> _Data for analysis_
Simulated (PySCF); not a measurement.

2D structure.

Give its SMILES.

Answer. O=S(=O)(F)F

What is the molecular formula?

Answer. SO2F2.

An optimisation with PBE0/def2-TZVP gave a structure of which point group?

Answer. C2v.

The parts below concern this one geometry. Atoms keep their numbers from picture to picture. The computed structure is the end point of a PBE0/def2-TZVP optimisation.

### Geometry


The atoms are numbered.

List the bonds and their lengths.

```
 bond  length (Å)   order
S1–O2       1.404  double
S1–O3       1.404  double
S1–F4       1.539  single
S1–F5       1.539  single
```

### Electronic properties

> _Work item_
Print out the data exactly once more.

> _Exercise output_
Simulated (PySCF); not a measurement.

2D structure.

Give its SMILES.

Answer. O=S(=O)(F)F

What is the molecular formula?

Answer. SO2F2.

An optimisation with PBE0/def2-TZVP gave a structure of which point group?

Answer. C2v.

The parts below concern this one geometry. Atoms keep their numbers from picture to picture. The computed structure is the end point of a PBE0/def2-TZVP optimisation.

### Geometry


The atoms are numbered.

List the bonds and their lengths.

```
 bond  length (Å)   order
S1–O2       1.404  double
S1–O3       1.404  double
S1–F4       1.539  single
S1–F5       1.539  single
```

### Electronic properties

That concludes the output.